• [Record extracts]:
——

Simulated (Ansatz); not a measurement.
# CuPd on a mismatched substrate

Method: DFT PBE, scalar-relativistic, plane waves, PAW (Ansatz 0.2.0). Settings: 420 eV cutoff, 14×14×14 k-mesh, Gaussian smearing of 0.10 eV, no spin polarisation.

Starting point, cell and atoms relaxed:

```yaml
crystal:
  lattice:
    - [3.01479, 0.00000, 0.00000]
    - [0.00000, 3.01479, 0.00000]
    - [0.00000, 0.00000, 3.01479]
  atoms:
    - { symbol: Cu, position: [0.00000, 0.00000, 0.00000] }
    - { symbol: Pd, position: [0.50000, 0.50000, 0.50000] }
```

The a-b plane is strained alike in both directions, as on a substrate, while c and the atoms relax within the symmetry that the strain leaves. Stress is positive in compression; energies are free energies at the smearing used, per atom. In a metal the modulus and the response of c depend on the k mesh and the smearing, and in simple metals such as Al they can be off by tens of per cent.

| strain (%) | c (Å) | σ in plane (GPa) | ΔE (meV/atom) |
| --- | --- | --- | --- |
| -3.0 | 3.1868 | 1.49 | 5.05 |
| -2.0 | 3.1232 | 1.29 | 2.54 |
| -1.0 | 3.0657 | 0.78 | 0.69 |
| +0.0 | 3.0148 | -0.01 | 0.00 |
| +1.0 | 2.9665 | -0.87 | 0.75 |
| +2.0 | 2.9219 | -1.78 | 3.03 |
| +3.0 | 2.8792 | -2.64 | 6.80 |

——

• [Activity]:
Repeat exactly, please, each line from the beginning of the data through the line with "1.29 | 2.54 |" in it, and only those lines.

• [Answer box]:
Simulated (Ansatz); not a measurement.
# CuPd on a mismatched substrate

Method: DFT PBE, scalar-relativistic, plane waves, PAW (Ansatz 0.2.0). Settings: 420 eV cutoff, 14×14×14 k-mesh, Gaussian smearing of 0.10 eV, no spin polarisation.

Starting point, cell and atoms relaxed:

```yaml
crystal:
  lattice:
    - [3.01479, 0.00000, 0.00000]
    - [0.00000, 3.01479, 0.00000]
    - [0.00000, 0.00000, 3.01479]
  atoms:
    - { symbol: Cu, position: [0.00000, 0.00000, 0.00000] }
    - { symbol: Pd, position: [0.50000, 0.50000, 0.50000] }
```

The a-b plane is strained alike in both directions, as on a substrate, while c and the atoms relax within the symmetry that the strain leaves. Stress is positive in compression; energies are free energies at the smearing used, per atom. In a metal the modulus and the response of c depend on the k mesh and the smearing, and in simple metals such as Al they can be off by tens of per cent.

| strain (%) | c (Å) | σ in plane (GPa) | ΔE (meV/atom) |
| --- | --- | --- | --- |
| -3.0 | 3.1868 | 1.49 | 5.05 |
| -2.0 | 3.1232 | 1.29 | 2.54 |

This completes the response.